# [STUDY MATERIAL]
+ + + +

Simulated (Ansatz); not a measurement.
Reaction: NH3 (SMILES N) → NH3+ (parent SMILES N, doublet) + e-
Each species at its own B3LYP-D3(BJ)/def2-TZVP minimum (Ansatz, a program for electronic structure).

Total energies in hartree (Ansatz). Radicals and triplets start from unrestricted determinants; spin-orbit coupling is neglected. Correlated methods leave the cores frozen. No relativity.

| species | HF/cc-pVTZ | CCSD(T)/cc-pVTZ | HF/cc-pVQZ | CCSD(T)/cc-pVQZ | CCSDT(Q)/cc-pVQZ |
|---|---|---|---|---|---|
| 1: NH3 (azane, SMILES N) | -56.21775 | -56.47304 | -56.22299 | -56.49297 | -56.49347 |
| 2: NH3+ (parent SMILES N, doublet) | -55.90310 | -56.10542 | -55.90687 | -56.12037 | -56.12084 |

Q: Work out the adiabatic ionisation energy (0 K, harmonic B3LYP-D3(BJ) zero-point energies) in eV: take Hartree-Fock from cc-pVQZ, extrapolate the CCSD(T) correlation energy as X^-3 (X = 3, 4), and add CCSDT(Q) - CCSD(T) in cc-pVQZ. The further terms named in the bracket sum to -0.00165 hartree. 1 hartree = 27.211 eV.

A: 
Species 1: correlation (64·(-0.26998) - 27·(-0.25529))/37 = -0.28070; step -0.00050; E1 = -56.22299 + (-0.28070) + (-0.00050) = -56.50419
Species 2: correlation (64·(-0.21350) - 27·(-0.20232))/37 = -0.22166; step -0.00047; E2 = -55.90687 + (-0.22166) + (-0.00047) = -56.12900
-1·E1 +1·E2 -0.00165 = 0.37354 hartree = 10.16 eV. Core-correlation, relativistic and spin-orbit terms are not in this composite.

+ + + +

# [BRIEF]
Please retype the top of the data exactly, down to and including the line that holds "Total energies in", and nothing further.

# [WRITTEN SOLUTION]
Simulated (Ansatz); not a measurement.
Reaction: NH3 (SMILES N) → NH3+ (parent SMILES N, doublet) + e-
Each species at its own B3LYP-D3(BJ)/def2-TZVP minimum (Ansatz, a program for electronic structure).

Total energies in hartree (Ansatz). Radicals and triplets start from unrestricted determinants; spin-orbit coupling is neglected. Correlated methods leave the cores frozen. No relativity.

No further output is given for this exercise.